** Assignment **
The records that follow are to be repeated exactly, in full.

--- Given records Enclosed Below ---
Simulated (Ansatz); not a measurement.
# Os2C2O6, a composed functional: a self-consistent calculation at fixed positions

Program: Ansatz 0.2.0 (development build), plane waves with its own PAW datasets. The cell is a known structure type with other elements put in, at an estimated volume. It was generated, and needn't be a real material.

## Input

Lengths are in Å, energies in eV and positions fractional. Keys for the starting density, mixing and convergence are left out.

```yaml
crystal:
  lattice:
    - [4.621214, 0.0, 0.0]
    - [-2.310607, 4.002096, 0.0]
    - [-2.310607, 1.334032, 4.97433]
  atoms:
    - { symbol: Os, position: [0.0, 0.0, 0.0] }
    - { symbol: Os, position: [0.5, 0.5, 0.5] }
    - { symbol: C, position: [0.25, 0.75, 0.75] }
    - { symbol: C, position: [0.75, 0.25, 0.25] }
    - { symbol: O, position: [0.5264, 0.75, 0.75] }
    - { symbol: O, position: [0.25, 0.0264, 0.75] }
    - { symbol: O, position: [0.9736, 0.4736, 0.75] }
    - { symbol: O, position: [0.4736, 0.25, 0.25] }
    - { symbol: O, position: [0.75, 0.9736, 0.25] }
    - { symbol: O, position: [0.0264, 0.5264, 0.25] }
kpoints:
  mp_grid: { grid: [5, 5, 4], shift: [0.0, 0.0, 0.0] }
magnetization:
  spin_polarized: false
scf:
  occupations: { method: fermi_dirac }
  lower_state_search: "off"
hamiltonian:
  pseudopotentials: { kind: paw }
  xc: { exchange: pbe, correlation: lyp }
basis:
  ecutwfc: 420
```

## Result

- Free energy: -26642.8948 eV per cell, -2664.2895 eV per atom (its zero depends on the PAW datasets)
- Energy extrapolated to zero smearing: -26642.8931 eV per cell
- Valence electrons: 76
--- End of Enclosed Given records ---

** Problem solution **
Simulated (Ansatz); not a measurement.
# Os2C2O6, a composed functional: a self-consistent calculation at fixed positions

Program: Ansatz 0.2.0 (development build), plane waves with its own PAW datasets. The cell is a known structure type with other elements put in, at an estimated volume. It was generated, and needn't be a real material.

## Input

Lengths are in Å, energies in eV and positions fractional. Keys for the starting density, mixing and convergence are left out.

```yaml
crystal:
  lattice:
    - [4.621214, 0.0, 0.0]
    - [-2.310607, 4.002096, 0.0]
    - [-2.310607, 1.334032, 4.97433]
  atoms:
    - { symbol: Os, position: [0.0, 0.0, 0.0] }
    - { symbol: Os, position: [0.5, 0.5, 0.5] }
    - { symbol: C, position: [0.25, 0.75, 0.75] }
    - { symbol: C, position: [0.75, 0.25, 0.25] }
    - { symbol: O, position: [0.5264, 0.75, 0.75] }
    - { symbol: O, position: [0.25, 0.0264, 0.75] }
    - { symbol: O, position: [0.9736, 0.4736, 0.75] }
    - { symbol: O, position: [0.4736, 0.25, 0.25] }
    - { symbol: O, position: [0.75, 0.9736, 0.25] }
    - { symbol: O, position: [0.0264, 0.5264, 0.25] }
kpoints:
  mp_grid: { grid: [5, 5, 4], shift: [0.0, 0.0, 0.0] }
magnetization:
  spin_polarized: false
scf:
  occupations: { method: fermi_dirac }
  lower_state_search: "off"
hamiltonian:
  pseudopotentials: { kind: paw }
  xc: { exchange: pbe, correlation: lyp }
basis:
  ecutwfc: 420
```

## Result

- Free energy: -26642.8948 eV per cell, -2664.2895 eV per atom (its zero depends on the PAW datasets)
- Energy extrapolated to zero smearing: -26642.8931 eV per cell
- Valence electrons: 76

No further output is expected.